Data extracts:
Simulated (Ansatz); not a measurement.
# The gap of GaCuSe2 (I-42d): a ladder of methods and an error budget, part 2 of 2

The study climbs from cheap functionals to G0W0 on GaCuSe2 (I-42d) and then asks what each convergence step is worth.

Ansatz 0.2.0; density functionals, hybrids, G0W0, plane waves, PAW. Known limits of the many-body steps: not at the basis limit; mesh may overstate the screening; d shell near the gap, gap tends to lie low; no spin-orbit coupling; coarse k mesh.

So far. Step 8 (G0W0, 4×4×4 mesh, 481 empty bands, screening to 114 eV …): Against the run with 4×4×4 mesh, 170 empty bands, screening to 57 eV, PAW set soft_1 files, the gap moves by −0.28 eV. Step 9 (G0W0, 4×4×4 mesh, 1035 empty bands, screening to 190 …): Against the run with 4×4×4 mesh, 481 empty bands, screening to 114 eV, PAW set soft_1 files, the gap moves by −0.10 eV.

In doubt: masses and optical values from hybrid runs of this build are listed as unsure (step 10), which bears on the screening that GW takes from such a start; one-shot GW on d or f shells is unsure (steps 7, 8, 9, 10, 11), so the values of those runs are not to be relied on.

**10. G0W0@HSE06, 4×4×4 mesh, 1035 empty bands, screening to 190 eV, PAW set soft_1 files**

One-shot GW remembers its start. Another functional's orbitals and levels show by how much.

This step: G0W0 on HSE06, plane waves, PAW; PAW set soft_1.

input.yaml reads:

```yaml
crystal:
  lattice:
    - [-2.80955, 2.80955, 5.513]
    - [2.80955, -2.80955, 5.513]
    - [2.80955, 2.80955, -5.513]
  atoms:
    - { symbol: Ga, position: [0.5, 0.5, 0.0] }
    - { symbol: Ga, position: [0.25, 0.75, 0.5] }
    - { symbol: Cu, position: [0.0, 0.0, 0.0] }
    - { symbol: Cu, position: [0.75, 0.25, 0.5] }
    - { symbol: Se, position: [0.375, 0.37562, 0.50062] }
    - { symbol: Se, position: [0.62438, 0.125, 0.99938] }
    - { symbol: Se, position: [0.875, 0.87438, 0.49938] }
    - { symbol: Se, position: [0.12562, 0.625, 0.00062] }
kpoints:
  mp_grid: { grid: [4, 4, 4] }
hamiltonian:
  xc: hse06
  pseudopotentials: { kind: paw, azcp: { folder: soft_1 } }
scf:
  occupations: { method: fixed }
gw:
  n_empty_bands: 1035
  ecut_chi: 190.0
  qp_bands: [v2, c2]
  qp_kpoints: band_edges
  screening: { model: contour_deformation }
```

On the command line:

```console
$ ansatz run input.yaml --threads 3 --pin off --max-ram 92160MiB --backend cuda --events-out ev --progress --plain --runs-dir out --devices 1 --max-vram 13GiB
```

Work task: Begin at the top of the listing above and set down each line exactly. Stop after the line that contains "Ansatz 0.2.0; density".

Written answer:
Simulated (Ansatz); not a measurement.
# The gap of GaCuSe2 (I-42d): a ladder of methods and an error budget, part 2 of 2

The study climbs from cheap functionals to G0W0 on GaCuSe2 (I-42d) and then asks what each convergence step is worth.

Ansatz 0.2.0; density functionals, hybrids, G0W0, plane waves, PAW. Known limits of the many-body steps: not at the basis limit; mesh may overstate the screening; d shell near the gap, gap tends to lie low; no spin-orbit coupling; coarse k mesh.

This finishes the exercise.